--- Given information ---
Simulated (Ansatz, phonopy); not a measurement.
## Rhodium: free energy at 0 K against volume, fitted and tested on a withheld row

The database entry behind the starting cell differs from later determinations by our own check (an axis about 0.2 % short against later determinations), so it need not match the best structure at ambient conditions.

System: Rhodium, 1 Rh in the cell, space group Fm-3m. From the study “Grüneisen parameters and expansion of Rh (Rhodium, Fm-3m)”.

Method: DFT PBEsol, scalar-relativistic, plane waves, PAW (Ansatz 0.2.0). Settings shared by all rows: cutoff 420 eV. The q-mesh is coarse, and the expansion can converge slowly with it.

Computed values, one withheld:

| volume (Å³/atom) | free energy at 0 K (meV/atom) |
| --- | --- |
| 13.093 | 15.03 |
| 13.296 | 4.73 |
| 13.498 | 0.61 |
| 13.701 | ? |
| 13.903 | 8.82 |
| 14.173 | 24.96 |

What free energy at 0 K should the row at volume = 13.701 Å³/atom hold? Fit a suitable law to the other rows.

--- Work order ---
Each record is to be repeated word for word, with none skipped.

--- Written solution ---
Simulated (Ansatz, phonopy); not a measurement.
## Rhodium: free energy at 0 K against volume, fitted and tested on a withheld row

The database entry behind the starting cell differs from later determinations by our own check (an axis about 0.2 % short against later determinations), so it need not match the best structure at ambient conditions.

System: Rhodium, 1 Rh in the cell, space group Fm-3m. From the study “Grüneisen parameters and expansion of Rh (Rhodium, Fm-3m)”.

Method: DFT PBEsol, scalar-relativistic, plane waves, PAW (Ansatz 0.2.0). Settings shared by all rows: cutoff 420 eV. The q-mesh is coarse, and the expansion can converge slowly with it.

Computed values, one withheld:

| volume (Å³/atom) | free energy at 0 K (meV/atom) |
| --- | --- |
| 13.093 | 15.03 |
| 13.296 | 4.73 |
| 13.498 | 0.61 |
| 13.701 | ? |
| 13.903 | 8.82 |
| 14.173 | 24.96 |

What free energy at 0 K should the row at volume = 13.701 Å³/atom hold? Fit a suitable law to the other rows.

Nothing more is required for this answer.